· · · ·

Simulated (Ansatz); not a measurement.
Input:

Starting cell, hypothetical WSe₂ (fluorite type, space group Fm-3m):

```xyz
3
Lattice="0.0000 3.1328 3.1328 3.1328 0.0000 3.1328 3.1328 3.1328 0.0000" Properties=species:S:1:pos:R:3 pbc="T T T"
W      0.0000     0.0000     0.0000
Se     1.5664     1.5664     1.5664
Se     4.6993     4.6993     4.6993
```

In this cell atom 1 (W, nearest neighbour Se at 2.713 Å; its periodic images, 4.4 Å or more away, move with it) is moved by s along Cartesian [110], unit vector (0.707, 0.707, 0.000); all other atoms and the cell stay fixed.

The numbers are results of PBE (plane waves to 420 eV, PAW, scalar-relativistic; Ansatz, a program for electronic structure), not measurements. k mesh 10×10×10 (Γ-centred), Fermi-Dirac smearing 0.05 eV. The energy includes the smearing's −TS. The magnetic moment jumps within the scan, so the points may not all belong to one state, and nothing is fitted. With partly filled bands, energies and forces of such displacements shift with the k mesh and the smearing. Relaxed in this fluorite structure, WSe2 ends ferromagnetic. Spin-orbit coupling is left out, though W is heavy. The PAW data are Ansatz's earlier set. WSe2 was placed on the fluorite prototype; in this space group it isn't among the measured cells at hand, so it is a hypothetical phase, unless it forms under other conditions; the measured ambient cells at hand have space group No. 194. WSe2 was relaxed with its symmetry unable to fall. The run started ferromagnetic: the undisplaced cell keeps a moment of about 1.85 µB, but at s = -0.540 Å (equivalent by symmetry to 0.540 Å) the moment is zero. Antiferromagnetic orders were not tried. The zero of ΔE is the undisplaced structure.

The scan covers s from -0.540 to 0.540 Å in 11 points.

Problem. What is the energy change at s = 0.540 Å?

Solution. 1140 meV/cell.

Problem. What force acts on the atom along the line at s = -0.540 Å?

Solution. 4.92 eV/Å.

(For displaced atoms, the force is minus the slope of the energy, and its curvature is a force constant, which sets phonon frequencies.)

· · · ·

▶ Assigned task:
Set down each line of the material verbatim, from the first line through the line that contains "In this cell".

▶ Result:
Simulated (Ansatz); not a measurement.
Input:

Starting cell, hypothetical WSe₂ (fluorite type, space group Fm-3m):

```xyz
3
Lattice="0.0000 3.1328 3.1328 3.1328 0.0000 3.1328 3.1328 3.1328 0.0000" Properties=species:S:1:pos:R:3 pbc="T T T"
W      0.0000     0.0000     0.0000
Se     1.5664     1.5664     1.5664
Se     4.6993     4.6993     4.6993
```

In this cell atom 1 (W, nearest neighbour Se at 2.713 Å; its periodic images, 4.4 Å or more away, move with it) is moved by s along Cartesian [110], unit vector (0.707, 0.707, 0.000); all other atoms and the cell stay fixed.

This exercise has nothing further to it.